ACTIVITY
Write the data below out again, exactly as each line reads.

PROVIDED MATERIAL
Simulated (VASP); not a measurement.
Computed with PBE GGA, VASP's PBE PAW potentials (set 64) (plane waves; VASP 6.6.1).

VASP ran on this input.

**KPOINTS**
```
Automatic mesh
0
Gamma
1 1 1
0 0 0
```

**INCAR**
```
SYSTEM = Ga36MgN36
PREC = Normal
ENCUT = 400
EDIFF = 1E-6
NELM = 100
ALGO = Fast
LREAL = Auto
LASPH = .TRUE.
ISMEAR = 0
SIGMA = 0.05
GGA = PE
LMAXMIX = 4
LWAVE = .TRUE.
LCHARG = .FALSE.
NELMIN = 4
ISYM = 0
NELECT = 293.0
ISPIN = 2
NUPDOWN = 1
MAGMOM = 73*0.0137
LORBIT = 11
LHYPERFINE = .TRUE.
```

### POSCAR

WRITTEN RESPONSE
Simulated (VASP); not a measurement.
Computed with PBE GGA, VASP's PBE PAW potentials (set 64) (plane waves; VASP 6.6.1).

VASP ran on this input.

**KPOINTS**
```
Automatic mesh
0
Gamma
1 1 1
0 0 0
```

**INCAR**
```
SYSTEM = Ga36MgN36
PREC = Normal
ENCUT = 400
EDIFF = 1E-6
NELM = 100
ALGO = Fast
LREAL = Auto
LASPH = .TRUE.
ISMEAR = 0
SIGMA = 0.05
GGA = PE
LMAXMIX = 4
LWAVE = .TRUE.
LCHARG = .FALSE.
NELMIN = 4
ISYM = 0
NELECT = 293.0
ISPIN = 2
NUPDOWN = 1
MAGMOM = 73*0.0137
LORBIT = 11
LHYPERFINE = .TRUE.
```

### POSCAR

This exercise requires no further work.